▸ **Entries provided**:
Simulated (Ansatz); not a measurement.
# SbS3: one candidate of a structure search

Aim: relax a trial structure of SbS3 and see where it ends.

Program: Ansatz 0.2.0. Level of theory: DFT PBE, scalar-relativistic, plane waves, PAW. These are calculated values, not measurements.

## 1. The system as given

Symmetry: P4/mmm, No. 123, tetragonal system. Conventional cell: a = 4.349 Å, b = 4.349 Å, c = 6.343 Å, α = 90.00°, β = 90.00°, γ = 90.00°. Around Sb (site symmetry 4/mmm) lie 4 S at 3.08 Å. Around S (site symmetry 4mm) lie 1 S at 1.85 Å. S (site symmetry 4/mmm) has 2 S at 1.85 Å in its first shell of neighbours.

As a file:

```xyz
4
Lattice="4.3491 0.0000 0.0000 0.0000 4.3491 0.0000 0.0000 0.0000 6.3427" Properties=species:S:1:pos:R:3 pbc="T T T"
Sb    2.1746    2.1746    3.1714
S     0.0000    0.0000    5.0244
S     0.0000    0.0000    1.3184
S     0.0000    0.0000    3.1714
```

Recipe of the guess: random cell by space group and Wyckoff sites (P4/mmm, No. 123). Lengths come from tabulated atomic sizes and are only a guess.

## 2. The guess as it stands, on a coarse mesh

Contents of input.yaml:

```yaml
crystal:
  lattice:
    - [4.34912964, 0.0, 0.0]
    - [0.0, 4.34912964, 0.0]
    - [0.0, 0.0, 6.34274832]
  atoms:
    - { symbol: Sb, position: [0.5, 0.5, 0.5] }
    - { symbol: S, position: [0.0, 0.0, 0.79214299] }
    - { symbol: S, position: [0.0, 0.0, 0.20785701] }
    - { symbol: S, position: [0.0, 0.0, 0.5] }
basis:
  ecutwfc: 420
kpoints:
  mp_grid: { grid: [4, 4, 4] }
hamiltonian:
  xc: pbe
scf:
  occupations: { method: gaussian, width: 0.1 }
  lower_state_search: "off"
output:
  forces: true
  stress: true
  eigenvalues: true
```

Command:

▸ **Assignment**:
Write down, word for word, the lines above from the one containing "Program: Ansatz 0.2.0." through the one containing "Symmetry: P4/mmm, No.", both ends included.

▸ **Exercise output**:
Program: Ansatz 0.2.0. Level of theory: DFT PBE, scalar-relativistic, plane waves, PAW. These are calculated values, not measurements.

## 1. The system as given

Symmetry: P4/mmm, No. 123, tetragonal system. Conventional cell: a = 4.349 Å, b = 4.349 Å, c = 6.343 Å, α = 90.00°, β = 90.00°, γ = 90.00°. Around Sb (site symmetry 4/mmm) lie 4 S at 3.08 Å. Around S (site symmetry 4mm) lie 1 S at 1.85 Å. S (site symmetry 4/mmm) has 2 S at 1.85 Å in its first shell of neighbours.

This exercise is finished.